WORK ORDER:
What you give back should be exactly the opening lines of the data, ending with the line that contains "Is this structure" and including it.

DATA UNDER STUDY:

###

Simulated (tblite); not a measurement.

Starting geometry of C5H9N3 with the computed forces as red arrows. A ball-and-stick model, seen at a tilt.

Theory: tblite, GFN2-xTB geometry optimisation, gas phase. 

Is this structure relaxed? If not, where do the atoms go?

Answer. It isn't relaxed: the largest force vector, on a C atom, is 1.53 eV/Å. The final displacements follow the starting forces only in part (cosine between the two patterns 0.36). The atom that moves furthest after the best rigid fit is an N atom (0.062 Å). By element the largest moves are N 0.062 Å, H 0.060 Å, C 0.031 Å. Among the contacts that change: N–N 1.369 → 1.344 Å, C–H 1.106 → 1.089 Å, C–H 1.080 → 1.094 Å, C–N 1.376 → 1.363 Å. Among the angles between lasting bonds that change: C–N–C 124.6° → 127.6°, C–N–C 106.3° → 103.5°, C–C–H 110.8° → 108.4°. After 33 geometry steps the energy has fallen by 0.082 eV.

###

RESPONSE AREA:
Simulated (tblite); not a measurement.

Starting geometry of C5H9N3 with the computed forces as red arrows. A ball-and-stick model, seen at a tilt.

Theory: tblite, GFN2-xTB geometry optimisation, gas phase. 

Is this structure relaxed? If not, where do the atoms go?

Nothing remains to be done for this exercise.